Start of Block
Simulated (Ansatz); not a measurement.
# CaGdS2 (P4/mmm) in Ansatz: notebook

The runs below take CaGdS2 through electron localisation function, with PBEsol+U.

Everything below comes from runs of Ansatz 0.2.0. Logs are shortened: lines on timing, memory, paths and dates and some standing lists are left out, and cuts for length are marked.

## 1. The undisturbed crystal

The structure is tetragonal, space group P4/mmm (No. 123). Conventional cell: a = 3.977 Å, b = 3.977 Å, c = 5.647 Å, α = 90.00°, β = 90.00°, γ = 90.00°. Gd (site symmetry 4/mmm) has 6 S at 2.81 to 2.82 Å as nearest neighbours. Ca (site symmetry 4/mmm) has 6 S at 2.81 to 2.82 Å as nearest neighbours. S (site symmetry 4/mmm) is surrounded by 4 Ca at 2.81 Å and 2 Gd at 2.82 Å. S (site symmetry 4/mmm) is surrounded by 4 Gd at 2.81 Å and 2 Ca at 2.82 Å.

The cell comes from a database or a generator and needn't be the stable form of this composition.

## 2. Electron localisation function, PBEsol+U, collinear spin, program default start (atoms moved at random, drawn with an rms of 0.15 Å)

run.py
End of Block

◆ **Action item**
Out of the listing above, reproduce exactly the lines from the one with "The cell comes" up to and including the one with "## 2. Electron".

◆ **Response**
The cell comes from a database or a generator and needn't be the stable form of this composition.

## 2. Electron localisation function, PBEsol+U, collinear spin, program default start (atoms moved at random, drawn with an rms of 0.15 Å)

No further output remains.